■ WORK REQUEST ■
Give again the entries below exactly, beginning at the first line and ending at the line with "The depth is".

■ DATASET CONTENT ■
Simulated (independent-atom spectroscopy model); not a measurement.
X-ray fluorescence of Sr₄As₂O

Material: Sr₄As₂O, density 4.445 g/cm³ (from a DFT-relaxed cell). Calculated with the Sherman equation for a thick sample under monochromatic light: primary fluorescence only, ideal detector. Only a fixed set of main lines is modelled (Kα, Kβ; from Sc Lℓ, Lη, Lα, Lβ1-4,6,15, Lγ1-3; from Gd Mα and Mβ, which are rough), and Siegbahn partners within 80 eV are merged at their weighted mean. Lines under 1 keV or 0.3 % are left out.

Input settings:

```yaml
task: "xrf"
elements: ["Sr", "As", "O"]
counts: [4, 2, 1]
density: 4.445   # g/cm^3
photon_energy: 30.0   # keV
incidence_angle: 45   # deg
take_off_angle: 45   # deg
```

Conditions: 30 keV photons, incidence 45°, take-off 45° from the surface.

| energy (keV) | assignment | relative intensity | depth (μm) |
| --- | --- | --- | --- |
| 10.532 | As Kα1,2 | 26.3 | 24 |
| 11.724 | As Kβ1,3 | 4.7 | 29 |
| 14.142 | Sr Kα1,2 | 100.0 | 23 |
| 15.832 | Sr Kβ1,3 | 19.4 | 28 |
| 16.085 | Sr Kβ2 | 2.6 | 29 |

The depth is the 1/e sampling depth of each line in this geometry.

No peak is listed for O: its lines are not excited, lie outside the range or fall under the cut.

■ RESPONSE BOX ■
Simulated (independent-atom spectroscopy model); not a measurement.
X-ray fluorescence of Sr₄As₂O

Material: Sr₄As₂O, density 4.445 g/cm³ (from a DFT-relaxed cell). Calculated with the Sherman equation for a thick sample under monochromatic light: primary fluorescence only, ideal detector. Only a fixed set of main lines is modelled (Kα, Kβ; from Sc Lℓ, Lη, Lα, Lβ1-4,6,15, Lγ1-3; from Gd Mα and Mβ, which are rough), and Siegbahn partners within 80 eV are merged at their weighted mean. Lines under 1 keV or 0.3 % are left out.

Input settings:

```yaml
task: "xrf"
elements: ["Sr", "As", "O"]
counts: [4, 2, 1]
density: 4.445   # g/cm^3
photon_energy: 30.0   # keV
incidence_angle: 45   # deg
take_off_angle: 45   # deg
```

Conditions: 30 keV photons, incidence 45°, take-off 45° from the surface.

| energy (keV) | assignment | relative intensity | depth (μm) |
| --- | --- | --- | --- |
| 10.532 | As Kα1,2 | 26.3 | 24 |
| 11.724 | As Kβ1,3 | 4.7 | 29 |
| 14.142 | Sr Kα1,2 | 100.0 | 23 |
| 15.832 | Sr Kβ1,3 | 19.4 | 28 |
| 16.085 | Sr Kβ2 | 2.6 | 29 |

The depth is the 1/e sampling depth of each line in this geometry.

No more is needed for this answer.